• Given data:
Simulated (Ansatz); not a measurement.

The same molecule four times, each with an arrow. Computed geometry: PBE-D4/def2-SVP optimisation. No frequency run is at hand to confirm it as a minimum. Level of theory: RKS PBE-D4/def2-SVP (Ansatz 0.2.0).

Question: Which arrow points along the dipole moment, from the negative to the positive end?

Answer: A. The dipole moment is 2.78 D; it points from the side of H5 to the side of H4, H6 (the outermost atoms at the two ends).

• Required action:
Reproduce the listing in full. Keep it exactly as written.

• Exercise answer:
Simulated (Ansatz); not a measurement.

The same molecule four times, each with an arrow. Computed geometry: PBE-D4/def2-SVP optimisation. No frequency run is at hand to confirm it as a minimum. Level of theory: RKS PBE-D4/def2-SVP (Ansatz 0.2.0).

Question: Which arrow points along the dipole moment, from the negative to the positive end?

Answer: A. The dipole moment is 2.78 D; it points from the side of H5 to the side of H4, H6 (the outermost atoms at the two ends).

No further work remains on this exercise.